** Opening Excerpted records block **

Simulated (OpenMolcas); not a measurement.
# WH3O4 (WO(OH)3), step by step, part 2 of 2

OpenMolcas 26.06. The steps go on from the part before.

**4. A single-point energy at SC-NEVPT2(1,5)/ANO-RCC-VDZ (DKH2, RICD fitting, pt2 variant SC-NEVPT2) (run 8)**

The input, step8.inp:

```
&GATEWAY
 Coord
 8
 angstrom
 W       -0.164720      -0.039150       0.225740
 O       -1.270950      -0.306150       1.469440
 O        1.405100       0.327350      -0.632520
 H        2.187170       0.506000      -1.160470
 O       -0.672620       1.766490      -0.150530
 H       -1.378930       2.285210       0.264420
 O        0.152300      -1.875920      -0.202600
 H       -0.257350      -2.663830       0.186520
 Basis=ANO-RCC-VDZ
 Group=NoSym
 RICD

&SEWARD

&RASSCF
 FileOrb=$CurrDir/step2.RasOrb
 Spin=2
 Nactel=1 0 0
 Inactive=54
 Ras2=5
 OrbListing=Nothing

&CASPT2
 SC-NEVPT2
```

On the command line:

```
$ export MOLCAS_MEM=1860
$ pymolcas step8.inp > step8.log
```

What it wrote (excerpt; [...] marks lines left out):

** Closing Excerpted records block **

** Assignment **
All of the material should be set down exactly as it reads.

** Your solution **
Simulated (OpenMolcas); not a measurement.
# WH3O4 (WO(OH)3), step by step, part 2 of 2

OpenMolcas 26.06. The steps go on from the part before.

**4. A single-point energy at SC-NEVPT2(1,5)/ANO-RCC-VDZ (DKH2, RICD fitting, pt2 variant SC-NEVPT2) (run 8)**

The input, step8.inp:

```
&GATEWAY
 Coord
 8
 angstrom
 W       -0.164720      -0.039150       0.225740
 O       -1.270950      -0.306150       1.469440
 O        1.405100       0.327350      -0.632520
 H        2.187170       0.506000      -1.160470
 O       -0.672620       1.766490      -0.150530
 H       -1.378930       2.285210       0.264420
 O        0.152300      -1.875920      -0.202600
 H       -0.257350      -2.663830       0.186520
 Basis=ANO-RCC-VDZ
 Group=NoSym
 RICD

&SEWARD

&RASSCF
 FileOrb=$CurrDir/step2.RasOrb
 Spin=2
 Nactel=1 0 0
 Inactive=54
 Ras2=5
 OrbListing=Nothing

&CASPT2
 SC-NEVPT2
```

On the command line:

```
$ export MOLCAS_MEM=1860
$ pymolcas step8.inp > step8.log
```

What it wrote (excerpt; [...] marks lines left out):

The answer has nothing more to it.